##############################

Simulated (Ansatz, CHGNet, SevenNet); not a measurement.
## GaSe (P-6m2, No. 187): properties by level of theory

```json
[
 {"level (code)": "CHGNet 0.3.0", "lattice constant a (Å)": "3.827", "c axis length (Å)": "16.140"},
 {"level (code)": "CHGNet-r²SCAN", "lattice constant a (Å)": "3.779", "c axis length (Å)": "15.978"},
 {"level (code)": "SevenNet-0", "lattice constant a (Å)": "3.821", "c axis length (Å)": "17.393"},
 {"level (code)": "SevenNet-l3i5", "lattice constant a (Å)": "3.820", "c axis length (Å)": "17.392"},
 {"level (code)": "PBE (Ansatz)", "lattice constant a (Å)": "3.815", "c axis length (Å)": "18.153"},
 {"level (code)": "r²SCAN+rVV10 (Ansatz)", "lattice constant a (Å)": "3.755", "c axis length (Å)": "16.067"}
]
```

##############################

All of the lines above must be returned exactly.

Simulated (Ansatz, CHGNet, SevenNet); not a measurement.
## GaSe (P-6m2, No. 187): properties by level of theory

```json
[
 {"level (code)": "CHGNet 0.3.0", "lattice constant a (Å)": "3.827", "c axis length (Å)": "16.140"},
 {"level (code)": "CHGNet-r²SCAN", "lattice constant a (Å)": "3.779", "c axis length (Å)": "15.978"},
 {"level (code)": "SevenNet-0", "lattice constant a (Å)": "3.821", "c axis length (Å)": "17.393"},
 {"level (code)": "SevenNet-l3i5", "lattice constant a (Å)": "3.820", "c axis length (Å)": "17.392"},
 {"level (code)": "PBE (Ansatz)", "lattice constant a (Å)": "3.815", "c axis length (Å)": "18.153"},
 {"level (code)": "r²SCAN+rVV10 (Ansatz)", "lattice constant a (Å)": "3.755", "c axis length (Å)": "16.067"}
]
```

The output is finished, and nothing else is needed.